INFORMATION
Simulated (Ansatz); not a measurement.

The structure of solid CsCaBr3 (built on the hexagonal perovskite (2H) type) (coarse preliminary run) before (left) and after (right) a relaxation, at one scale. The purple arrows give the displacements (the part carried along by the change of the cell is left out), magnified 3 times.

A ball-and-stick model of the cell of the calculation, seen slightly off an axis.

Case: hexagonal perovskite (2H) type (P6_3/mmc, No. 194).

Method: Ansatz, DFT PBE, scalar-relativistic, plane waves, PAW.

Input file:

ACTIVITY
The data should be printed again exactly, line for line.

ANSWER BOX
Simulated (Ansatz); not a measurement.

The structure of solid CsCaBr3 (built on the hexagonal perovskite (2H) type) (coarse preliminary run) before (left) and after (right) a relaxation, at one scale. The purple arrows give the displacements (the part carried along by the change of the cell is left out), magnified 3 times.

A ball-and-stick model of the cell of the calculation, seen slightly off an axis.

Case: hexagonal perovskite (2H) type (P6_3/mmc, No. 194).

Method: Ansatz, DFT PBE, scalar-relativistic, plane waves, PAW.

Input file:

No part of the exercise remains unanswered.